[Excerpted records]:
----------------
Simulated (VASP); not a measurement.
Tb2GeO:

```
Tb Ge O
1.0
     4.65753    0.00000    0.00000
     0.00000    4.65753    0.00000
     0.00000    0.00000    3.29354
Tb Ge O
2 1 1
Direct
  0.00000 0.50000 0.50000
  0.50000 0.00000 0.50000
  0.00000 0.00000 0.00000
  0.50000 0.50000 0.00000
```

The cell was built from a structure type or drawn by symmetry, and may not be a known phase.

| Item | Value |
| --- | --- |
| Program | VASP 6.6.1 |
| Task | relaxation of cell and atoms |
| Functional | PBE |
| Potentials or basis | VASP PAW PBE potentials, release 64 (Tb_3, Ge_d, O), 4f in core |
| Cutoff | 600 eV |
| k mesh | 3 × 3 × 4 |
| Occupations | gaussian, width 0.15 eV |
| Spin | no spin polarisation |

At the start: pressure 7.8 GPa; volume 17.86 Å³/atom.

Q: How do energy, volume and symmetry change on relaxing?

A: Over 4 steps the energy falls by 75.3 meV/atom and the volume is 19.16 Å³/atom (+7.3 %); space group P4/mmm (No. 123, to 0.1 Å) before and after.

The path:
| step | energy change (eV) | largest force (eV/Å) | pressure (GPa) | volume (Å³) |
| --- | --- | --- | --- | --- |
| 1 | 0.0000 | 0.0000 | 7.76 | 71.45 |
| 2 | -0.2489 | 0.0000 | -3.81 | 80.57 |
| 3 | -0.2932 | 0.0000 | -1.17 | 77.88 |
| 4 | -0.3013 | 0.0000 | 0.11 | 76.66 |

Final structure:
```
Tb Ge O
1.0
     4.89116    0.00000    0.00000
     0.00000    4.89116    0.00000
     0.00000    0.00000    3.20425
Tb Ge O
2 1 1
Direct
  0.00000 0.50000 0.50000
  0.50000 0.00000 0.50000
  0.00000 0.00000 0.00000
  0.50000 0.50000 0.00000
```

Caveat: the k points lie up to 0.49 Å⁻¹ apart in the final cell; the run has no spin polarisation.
----------------

[Exercise]: When you reach the line with "mesh | 3 × 3 × 4 |" in the records above, start writing out lines exactly, and stop once the line with "-1.17 | 77.88 |" has been written; include nothing else.

[Answer box]:
| k mesh | 3 × 3 × 4 |
| Occupations | gaussian, width 0.15 eV |
| Spin | no spin polarisation |

At the start: pressure 7.8 GPa; volume 17.86 Å³/atom.

Q: How do energy, volume and symmetry change on relaxing?

A: Over 4 steps the energy falls by 75.3 meV/atom and the volume is 19.16 Å³/atom (+7.3 %); space group P4/mmm (No. 123, to 0.1 Å) before and after.

The path:
| step | energy change (eV) | largest force (eV/Å) | pressure (GPa) | volume (Å³) |
| --- | --- | --- | --- | --- |
| 1 | 0.0000 | 0.0000 | 7.76 | 71.45 |
| 2 | -0.2489 | 0.0000 | -3.81 | 80.57 |
| 3 | -0.2932 | 0.0000 | -1.17 | 77.88 |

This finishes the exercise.